══ Record excerpts

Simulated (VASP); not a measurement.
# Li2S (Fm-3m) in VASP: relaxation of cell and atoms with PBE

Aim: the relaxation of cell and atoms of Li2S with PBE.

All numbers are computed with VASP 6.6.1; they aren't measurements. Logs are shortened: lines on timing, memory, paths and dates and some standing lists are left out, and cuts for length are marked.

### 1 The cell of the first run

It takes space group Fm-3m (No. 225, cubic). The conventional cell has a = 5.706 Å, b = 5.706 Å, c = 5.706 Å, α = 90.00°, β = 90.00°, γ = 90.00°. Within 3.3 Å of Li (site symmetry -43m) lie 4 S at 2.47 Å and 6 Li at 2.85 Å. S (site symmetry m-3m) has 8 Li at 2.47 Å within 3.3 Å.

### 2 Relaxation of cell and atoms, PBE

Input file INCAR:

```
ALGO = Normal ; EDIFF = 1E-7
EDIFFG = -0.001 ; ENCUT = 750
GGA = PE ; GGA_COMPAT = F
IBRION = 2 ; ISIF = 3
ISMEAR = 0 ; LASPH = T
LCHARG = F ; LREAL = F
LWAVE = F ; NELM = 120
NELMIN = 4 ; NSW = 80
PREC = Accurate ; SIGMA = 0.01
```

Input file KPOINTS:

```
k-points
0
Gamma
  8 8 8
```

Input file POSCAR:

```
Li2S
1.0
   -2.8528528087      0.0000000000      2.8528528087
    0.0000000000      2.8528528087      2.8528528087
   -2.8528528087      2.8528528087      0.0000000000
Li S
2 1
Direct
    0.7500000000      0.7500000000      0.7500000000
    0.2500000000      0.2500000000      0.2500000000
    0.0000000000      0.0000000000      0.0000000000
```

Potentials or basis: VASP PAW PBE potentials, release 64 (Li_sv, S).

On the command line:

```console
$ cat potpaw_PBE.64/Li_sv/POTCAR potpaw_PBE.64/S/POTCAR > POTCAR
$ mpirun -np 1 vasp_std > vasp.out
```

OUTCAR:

════

▶ [Assignment]: Output the first line of the entries above and every line after it, exactly as written, ending with the line that contains "### 1 The cell of the first run".

▶ [Answer box]:
Simulated (VASP); not a measurement.
# Li2S (Fm-3m) in VASP: relaxation of cell and atoms with PBE

Aim: the relaxation of cell and atoms of Li2S with PBE.

All numbers are computed with VASP 6.6.1; they aren't measurements. Logs are shortened: lines on timing, memory, paths and dates and some standing lists are left out, and cuts for length are marked.

### 1 The cell of the first run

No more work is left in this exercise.